#### REQUIRED ACTION
Write out again, please, the records below from the first line to the line holding "OSZICAR of a", inclusive, and nothing else.

#### DATA EXTRACT
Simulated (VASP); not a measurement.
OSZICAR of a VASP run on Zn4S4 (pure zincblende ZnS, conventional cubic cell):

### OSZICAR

#### TASK ANSWER
Simulated (VASP); not a measurement.
OSZICAR of a VASP run on Zn4S4 (pure zincblende ZnS, conventional cubic cell):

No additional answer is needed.